— Activity —
Quote all of the entries word for word.

— Data shown —
[Start of Attachment]

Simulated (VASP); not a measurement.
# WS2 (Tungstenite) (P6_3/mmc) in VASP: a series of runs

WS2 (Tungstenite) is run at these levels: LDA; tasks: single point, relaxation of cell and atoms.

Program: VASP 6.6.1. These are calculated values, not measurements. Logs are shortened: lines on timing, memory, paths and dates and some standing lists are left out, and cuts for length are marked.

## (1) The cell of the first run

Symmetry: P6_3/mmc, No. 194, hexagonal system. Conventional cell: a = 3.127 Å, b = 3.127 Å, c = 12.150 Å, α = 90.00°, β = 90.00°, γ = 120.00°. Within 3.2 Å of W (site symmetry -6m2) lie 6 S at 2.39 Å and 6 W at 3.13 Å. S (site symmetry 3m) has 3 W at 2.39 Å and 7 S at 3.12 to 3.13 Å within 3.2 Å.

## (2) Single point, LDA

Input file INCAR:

[End of Attachment]

— Written solution —
Simulated (VASP); not a measurement.
# WS2 (Tungstenite) (P6_3/mmc) in VASP: a series of runs

WS2 (Tungstenite) is run at these levels: LDA; tasks: single point, relaxation of cell and atoms.

Program: VASP 6.6.1. These are calculated values, not measurements. Logs are shortened: lines on timing, memory, paths and dates and some standing lists are left out, and cuts for length are marked.

## (1) The cell of the first run

Symmetry: P6_3/mmc, No. 194, hexagonal system. Conventional cell: a = 3.127 Å, b = 3.127 Å, c = 12.150 Å, α = 90.00°, β = 90.00°, γ = 120.00°. Within 3.2 Å of W (site symmetry -6m2) lie 6 S at 2.39 Å and 6 W at 3.13 Å. S (site symmetry 3m) has 3 W at 2.39 Å and 7 S at 3.12 to 3.13 Å within 3.2 Å.

## (2) Single point, LDA

Input file INCAR:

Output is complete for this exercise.